**Work request:** Please start at the first line of the records beneath and quote each line exactly, ending with the line containing "# GeS4SrLi2, r2SCAN: a".

**** Provided material ****

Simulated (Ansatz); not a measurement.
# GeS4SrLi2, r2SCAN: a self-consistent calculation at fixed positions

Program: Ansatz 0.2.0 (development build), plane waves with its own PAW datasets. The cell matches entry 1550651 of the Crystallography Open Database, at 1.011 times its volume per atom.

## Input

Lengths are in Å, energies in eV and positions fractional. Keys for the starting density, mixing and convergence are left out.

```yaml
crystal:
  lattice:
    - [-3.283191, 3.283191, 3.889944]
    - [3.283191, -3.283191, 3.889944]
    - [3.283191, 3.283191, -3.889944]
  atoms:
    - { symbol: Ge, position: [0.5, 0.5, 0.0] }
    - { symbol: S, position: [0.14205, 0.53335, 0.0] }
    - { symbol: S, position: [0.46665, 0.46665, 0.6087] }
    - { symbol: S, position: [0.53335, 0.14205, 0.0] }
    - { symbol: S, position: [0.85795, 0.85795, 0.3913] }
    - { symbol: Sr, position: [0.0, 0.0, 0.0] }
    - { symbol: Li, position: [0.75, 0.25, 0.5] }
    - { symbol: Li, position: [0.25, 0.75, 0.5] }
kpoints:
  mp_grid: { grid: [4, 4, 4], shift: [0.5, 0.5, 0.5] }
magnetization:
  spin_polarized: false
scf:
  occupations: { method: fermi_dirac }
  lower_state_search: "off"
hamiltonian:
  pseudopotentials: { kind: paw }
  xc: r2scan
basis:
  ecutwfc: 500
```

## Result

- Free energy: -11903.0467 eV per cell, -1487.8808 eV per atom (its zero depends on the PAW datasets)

****

**Solution:**
Simulated (Ansatz); not a measurement.
# GeS4SrLi2, r2SCAN: a self-consistent calculation at fixed positions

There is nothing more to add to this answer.